━━━ Data to examine
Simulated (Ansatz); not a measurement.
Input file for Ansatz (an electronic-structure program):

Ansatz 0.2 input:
━━━━━━

Required action
Everything from the first line of the material through the line containing "Input file for" is to be printed exactly; lines after that are to be left out.

Reply
Simulated (Ansatz); not a measurement.
Input file for Ansatz (an electronic-structure program):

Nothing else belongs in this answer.